*Assignment*: The records below hold a stretch from the line with "Relaxed TaAs (NbAs" through the line with "Scan: atom 3"; return exactly those lines, ends included, and nothing more.

——————————

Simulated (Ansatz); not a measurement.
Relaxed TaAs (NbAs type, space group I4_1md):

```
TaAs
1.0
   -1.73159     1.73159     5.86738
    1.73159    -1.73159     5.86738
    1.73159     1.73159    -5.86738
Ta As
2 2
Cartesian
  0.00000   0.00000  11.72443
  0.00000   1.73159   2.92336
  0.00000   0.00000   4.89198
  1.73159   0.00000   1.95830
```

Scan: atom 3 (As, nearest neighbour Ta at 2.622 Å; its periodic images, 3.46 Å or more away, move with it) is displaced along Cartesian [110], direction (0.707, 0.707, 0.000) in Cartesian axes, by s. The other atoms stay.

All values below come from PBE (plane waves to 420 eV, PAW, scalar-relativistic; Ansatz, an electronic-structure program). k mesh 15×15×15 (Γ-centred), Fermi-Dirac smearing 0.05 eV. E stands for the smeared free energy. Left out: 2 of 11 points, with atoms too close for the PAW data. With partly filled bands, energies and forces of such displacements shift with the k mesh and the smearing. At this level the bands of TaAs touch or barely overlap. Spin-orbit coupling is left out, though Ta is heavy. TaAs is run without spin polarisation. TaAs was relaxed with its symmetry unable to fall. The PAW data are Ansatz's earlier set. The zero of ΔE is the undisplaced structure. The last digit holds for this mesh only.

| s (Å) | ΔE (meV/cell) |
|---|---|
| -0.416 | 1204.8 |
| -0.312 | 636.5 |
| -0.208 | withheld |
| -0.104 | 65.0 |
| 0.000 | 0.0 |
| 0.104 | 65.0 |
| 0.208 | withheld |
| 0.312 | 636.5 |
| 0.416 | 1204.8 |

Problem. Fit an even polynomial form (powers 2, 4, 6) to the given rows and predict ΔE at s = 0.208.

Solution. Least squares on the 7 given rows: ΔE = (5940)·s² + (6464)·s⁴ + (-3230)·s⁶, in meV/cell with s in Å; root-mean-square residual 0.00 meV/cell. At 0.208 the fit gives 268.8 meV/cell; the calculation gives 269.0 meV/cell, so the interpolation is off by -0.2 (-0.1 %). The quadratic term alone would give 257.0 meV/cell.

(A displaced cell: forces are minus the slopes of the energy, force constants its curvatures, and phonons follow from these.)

——————————

*Task solution*:
Relaxed TaAs (NbAs type, space group I4_1md):

```
TaAs
1.0
   -1.73159     1.73159     5.86738
    1.73159    -1.73159     5.86738
    1.73159     1.73159    -5.86738
Ta As
2 2
Cartesian
  0.00000   0.00000  11.72443
  0.00000   1.73159   2.92336
  0.00000   0.00000   4.89198
  1.73159   0.00000   1.95830
```

Scan: atom 3 (As, nearest neighbour Ta at 2.622 Å; its periodic images, 3.46 Å or more away, move with it) is displaced along Cartesian [110], direction (0.707, 0.707, 0.000) in Cartesian axes, by s. The other atoms stay.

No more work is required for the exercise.